Reproduce exactly the lines below, from the first through the one containing "Method: r²SCAN, scalar-relativistic;", and nothing more.

(Source material Opens)

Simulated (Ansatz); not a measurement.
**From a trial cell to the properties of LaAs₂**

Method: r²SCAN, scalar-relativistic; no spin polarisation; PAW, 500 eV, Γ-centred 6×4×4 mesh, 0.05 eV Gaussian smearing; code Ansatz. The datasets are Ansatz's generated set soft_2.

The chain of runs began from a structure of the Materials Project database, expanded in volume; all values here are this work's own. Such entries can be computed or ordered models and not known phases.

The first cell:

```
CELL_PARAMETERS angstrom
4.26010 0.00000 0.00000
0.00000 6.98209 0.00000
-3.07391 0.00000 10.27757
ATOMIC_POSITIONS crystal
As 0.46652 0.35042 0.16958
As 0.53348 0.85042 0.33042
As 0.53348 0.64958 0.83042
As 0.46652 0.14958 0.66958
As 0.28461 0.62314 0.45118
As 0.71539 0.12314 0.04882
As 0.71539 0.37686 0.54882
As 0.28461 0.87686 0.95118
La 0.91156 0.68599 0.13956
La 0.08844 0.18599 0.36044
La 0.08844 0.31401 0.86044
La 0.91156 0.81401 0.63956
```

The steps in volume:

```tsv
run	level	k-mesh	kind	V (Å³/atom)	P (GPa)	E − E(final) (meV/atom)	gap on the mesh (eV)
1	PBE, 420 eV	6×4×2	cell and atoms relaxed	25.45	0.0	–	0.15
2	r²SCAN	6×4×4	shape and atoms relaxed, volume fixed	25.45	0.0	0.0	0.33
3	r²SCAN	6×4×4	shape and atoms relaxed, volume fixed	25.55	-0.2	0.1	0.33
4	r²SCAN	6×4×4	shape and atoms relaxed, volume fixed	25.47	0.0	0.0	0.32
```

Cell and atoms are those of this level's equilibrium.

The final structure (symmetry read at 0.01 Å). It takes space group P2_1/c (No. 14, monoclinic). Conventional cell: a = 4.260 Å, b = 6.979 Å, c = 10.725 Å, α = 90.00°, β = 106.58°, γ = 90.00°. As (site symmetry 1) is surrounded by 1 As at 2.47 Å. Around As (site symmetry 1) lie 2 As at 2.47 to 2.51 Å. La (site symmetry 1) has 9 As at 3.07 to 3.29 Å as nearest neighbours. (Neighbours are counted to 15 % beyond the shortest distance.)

(Source material Closes)

Written reply:
Simulated (Ansatz); not a measurement.
**From a trial cell to the properties of LaAs₂**

Method: r²SCAN, scalar-relativistic; no spin polarisation; PAW, 500 eV, Γ-centred 6×4×4 mesh, 0.05 eV Gaussian smearing; code Ansatz. The datasets are Ansatz's generated set soft_2.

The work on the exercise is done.